◆ Entries shown
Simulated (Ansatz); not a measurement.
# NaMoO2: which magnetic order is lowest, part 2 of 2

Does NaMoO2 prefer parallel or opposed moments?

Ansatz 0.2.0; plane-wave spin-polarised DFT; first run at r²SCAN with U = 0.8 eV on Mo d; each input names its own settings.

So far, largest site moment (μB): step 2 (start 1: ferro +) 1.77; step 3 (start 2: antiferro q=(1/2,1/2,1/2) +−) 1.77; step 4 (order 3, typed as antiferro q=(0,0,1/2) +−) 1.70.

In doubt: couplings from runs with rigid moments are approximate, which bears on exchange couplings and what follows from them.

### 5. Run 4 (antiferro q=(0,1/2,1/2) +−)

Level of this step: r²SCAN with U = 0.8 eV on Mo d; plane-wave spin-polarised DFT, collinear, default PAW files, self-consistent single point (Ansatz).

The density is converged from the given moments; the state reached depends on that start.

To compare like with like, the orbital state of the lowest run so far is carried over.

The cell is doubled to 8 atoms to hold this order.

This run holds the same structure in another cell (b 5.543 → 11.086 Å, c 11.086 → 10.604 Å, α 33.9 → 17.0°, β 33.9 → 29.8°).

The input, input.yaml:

◆ Work request
A word-for-word copy of the data is the expected answer.

◆ Answer area
Simulated (Ansatz); not a measurement.
# NaMoO2: which magnetic order is lowest, part 2 of 2

Does NaMoO2 prefer parallel or opposed moments?

Ansatz 0.2.0; plane-wave spin-polarised DFT; first run at r²SCAN with U = 0.8 eV on Mo d; each input names its own settings.

So far, largest site moment (μB): step 2 (start 1: ferro +) 1.77; step 3 (start 2: antiferro q=(1/2,1/2,1/2) +−) 1.77; step 4 (order 3, typed as antiferro q=(0,0,1/2) +−) 1.70.

In doubt: couplings from runs with rigid moments are approximate, which bears on exchange couplings and what follows from them.

### 5. Run 4 (antiferro q=(0,1/2,1/2) +−)

Level of this step: r²SCAN with U = 0.8 eV on Mo d; plane-wave spin-polarised DFT, collinear, default PAW files, self-consistent single point (Ansatz).

The density is converged from the given moments; the state reached depends on that start.

To compare like with like, the orbital state of the lowest run so far is carried over.

The cell is doubled to 8 atoms to hold this order.

This run holds the same structure in another cell (b 5.543 → 11.086 Å, c 11.086 → 10.604 Å, α 33.9 → 17.0°, β 33.9 → 29.8°).

The input, input.yaml:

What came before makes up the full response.